Work task: When you return the entries, keep every word and mark exactly as it is.

────────

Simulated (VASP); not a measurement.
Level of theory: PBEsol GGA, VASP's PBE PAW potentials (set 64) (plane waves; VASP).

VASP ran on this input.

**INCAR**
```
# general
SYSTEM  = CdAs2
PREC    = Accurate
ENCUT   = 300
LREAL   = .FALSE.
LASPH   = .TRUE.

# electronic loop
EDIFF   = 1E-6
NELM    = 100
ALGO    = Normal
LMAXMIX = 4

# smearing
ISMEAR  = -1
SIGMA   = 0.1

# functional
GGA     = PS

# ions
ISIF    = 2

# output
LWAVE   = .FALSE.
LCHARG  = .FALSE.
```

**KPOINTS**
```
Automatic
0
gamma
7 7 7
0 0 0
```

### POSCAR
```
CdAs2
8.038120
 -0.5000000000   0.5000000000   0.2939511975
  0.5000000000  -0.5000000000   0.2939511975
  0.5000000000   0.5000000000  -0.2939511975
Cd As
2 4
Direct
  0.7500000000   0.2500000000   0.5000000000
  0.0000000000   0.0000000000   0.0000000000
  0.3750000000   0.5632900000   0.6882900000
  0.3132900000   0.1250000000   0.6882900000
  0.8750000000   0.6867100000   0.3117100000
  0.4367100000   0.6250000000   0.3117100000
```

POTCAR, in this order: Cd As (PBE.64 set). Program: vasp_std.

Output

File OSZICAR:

────────

Answer area:
Simulated (VASP); not a measurement.
Level of theory: PBEsol GGA, VASP's PBE PAW potentials (set 64) (plane waves; VASP).

VASP ran on this input.

**INCAR**
```
# general
SYSTEM  = CdAs2
PREC    = Accurate
ENCUT   = 300
LREAL   = .FALSE.
LASPH   = .TRUE.

# electronic loop
EDIFF   = 1E-6
NELM    = 100
ALGO    = Normal
LMAXMIX = 4

# smearing
ISMEAR  = -1
SIGMA   = 0.1

# functional
GGA     = PS

# ions
ISIF    = 2

# output
LWAVE   = .FALSE.
LCHARG  = .FALSE.
```

**KPOINTS**
```
Automatic
0
gamma
7 7 7
0 0 0
```

### POSCAR
```
CdAs2
8.038120
 -0.5000000000   0.5000000000   0.2939511975
  0.5000000000  -0.5000000000   0.2939511975
  0.5000000000   0.5000000000  -0.2939511975
Cd As
2 4
Direct
  0.7500000000   0.2500000000   0.5000000000
  0.0000000000   0.0000000000   0.0000000000
  0.3750000000   0.5632900000   0.6882900000
  0.3132900000   0.1250000000   0.6882900000
  0.8750000000   0.6867100000   0.3117100000
  0.4367100000   0.6250000000   0.3117100000
```

POTCAR, in this order: Cd As (PBE.64 set). Program: vasp_std.

Output

File OSZICAR:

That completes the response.